*** Recorded data Section Begins ***

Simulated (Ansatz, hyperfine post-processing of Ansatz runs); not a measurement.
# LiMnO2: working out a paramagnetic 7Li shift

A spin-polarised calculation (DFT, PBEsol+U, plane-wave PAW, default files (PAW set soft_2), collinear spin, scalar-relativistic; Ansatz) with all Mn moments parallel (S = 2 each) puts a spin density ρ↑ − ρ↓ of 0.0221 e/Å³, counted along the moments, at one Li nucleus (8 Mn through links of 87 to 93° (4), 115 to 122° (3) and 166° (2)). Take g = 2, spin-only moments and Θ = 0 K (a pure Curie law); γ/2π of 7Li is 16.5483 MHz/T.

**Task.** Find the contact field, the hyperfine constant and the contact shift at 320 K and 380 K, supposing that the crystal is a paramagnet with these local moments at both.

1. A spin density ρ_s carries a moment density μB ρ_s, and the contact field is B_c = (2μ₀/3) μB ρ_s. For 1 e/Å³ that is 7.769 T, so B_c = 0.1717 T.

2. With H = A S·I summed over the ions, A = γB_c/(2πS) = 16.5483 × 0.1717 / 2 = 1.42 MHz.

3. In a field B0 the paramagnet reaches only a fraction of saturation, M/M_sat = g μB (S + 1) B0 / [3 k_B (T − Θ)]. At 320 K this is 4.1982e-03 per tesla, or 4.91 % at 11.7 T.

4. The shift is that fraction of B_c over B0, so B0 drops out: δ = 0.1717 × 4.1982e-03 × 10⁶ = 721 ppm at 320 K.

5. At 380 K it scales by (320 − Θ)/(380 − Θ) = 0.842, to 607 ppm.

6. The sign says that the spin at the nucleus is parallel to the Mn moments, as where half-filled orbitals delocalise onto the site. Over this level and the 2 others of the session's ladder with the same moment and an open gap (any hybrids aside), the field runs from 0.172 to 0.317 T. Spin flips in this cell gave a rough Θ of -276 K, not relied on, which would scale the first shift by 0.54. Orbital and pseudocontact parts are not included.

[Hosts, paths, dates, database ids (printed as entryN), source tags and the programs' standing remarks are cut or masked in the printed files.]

*** Recorded data Section Ends ***

[Work request]:
Exact reproduction is required: output the lines from the start of the entries above through the line with "# LiMnO2: working".

[Result]:
Simulated (Ansatz, hyperfine post-processing of Ansatz runs); not a measurement.
# LiMnO2: working out a paramagnetic 7Li shift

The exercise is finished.